Your answer must be an exact copy of the data below.

▬▬▬▬▬▬▬▬▬▬

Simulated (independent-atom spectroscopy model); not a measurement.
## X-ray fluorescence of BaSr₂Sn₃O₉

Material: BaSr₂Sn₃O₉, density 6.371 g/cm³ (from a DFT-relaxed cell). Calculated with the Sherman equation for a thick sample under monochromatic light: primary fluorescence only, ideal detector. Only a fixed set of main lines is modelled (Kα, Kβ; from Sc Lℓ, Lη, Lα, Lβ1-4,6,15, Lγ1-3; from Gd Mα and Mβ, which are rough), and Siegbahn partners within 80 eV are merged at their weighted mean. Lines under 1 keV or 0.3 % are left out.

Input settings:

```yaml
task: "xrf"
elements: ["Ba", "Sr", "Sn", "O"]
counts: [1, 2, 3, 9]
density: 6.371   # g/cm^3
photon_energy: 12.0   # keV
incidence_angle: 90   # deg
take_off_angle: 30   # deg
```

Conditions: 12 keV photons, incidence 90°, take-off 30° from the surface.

▬▬▬▬▬▬▬▬▬▬

## Exercise response
Simulated (independent-atom spectroscopy model); not a measurement.
## X-ray fluorescence of BaSr₂Sn₃O₉

Material: BaSr₂Sn₃O₉, density 6.371 g/cm³ (from a DFT-relaxed cell). Calculated with the Sherman equation for a thick sample under monochromatic light: primary fluorescence only, ideal detector. Only a fixed set of main lines is modelled (Kα, Kβ; from Sc Lℓ, Lη, Lα, Lβ1-4,6,15, Lγ1-3; from Gd Mα and Mβ, which are rough), and Siegbahn partners within 80 eV are merged at their weighted mean. Lines under 1 keV or 0.3 % are left out.

Input settings:

```yaml
task: "xrf"
elements: ["Ba", "Sr", "Sn", "O"]
counts: [1, 2, 3, 9]
density: 6.371   # g/cm^3
photon_energy: 12.0   # keV
incidence_angle: 90   # deg
take_off_angle: 30   # deg
```

Conditions: 12 keV photons, incidence 90°, take-off 30° from the surface.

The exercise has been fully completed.